**Requirement**
Every record below should be printed exactly as it appears.

**Record set**
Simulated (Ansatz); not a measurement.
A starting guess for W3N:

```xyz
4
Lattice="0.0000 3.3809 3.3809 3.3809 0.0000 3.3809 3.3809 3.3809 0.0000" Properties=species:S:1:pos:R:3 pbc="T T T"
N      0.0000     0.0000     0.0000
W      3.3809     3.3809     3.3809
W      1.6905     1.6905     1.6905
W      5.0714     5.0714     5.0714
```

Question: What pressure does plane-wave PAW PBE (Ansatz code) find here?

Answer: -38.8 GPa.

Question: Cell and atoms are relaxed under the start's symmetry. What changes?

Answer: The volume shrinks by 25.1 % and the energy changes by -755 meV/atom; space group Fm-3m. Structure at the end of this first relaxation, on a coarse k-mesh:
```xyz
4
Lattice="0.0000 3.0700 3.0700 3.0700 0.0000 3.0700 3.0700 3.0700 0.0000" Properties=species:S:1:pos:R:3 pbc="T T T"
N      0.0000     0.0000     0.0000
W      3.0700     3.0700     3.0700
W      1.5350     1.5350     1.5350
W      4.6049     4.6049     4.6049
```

**Exercise output**
Simulated (Ansatz); not a measurement.
A starting guess for W3N:

```xyz
4
Lattice="0.0000 3.3809 3.3809 3.3809 0.0000 3.3809 3.3809 3.3809 0.0000" Properties=species:S:1:pos:R:3 pbc="T T T"
N      0.0000     0.0000     0.0000
W      3.3809     3.3809     3.3809
W      1.6905     1.6905     1.6905
W      5.0714     5.0714     5.0714
```

Question: What pressure does plane-wave PAW PBE (Ansatz code) find here?

Answer: -38.8 GPa.

Question: Cell and atoms are relaxed under the start's symmetry. What changes?

Answer: The volume shrinks by 25.1 % and the energy changes by -755 meV/atom; space group Fm-3m. Structure at the end of this first relaxation, on a coarse k-mesh:
```xyz
4
Lattice="0.0000 3.0700 3.0700 3.0700 0.0000 3.0700 3.0700 3.0700 0.0000" Properties=species:S:1:pos:R:3 pbc="T T T"
N      0.0000     0.0000     0.0000
W      3.0700     3.0700     3.0700
W      1.5350     1.5350     1.5350
W      4.6049     4.6049     4.6049
```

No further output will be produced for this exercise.